◇ ◇ ◇ ◇ ◇ ◇ ◇
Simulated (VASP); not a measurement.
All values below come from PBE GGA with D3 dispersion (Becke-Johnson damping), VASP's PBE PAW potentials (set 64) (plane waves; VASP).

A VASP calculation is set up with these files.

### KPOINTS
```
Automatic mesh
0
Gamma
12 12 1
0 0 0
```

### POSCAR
◇ ◇ ◇ ◇ ◇ ◇ ◇

Brief: Would you copy out each record precisely as it stands?

Exercise response:
Simulated (VASP); not a measurement.
All values below come from PBE GGA with D3 dispersion (Becke-Johnson damping), VASP's PBE PAW potentials (set 64) (plane waves; VASP).

A VASP calculation is set up with these files.

### KPOINTS
```
Automatic mesh
0
Gamma
12 12 1
0 0 0
```

### POSCAR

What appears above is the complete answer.